▶ Work order: Reproduce the full listing exactly.

▶ Supplied information:
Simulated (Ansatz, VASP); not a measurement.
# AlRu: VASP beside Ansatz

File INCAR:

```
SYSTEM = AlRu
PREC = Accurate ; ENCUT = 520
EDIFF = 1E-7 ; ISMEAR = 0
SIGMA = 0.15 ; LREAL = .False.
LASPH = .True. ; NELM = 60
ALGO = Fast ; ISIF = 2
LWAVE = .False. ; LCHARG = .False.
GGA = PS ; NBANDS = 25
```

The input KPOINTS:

▶ Task output:
Simulated (Ansatz, VASP); not a measurement.
# AlRu: VASP beside Ansatz

File INCAR:

```
SYSTEM = AlRu
PREC = Accurate ; ENCUT = 520
EDIFF = 1E-7 ; ISMEAR = 0
SIGMA = 0.15 ; LREAL = .False.
LASPH = .True. ; NELM = 60
ALGO = Fast ; ISIF = 2
LWAVE = .False. ; LCHARG = .False.
GGA = PS ; NBANDS = 25
```

The input KPOINTS:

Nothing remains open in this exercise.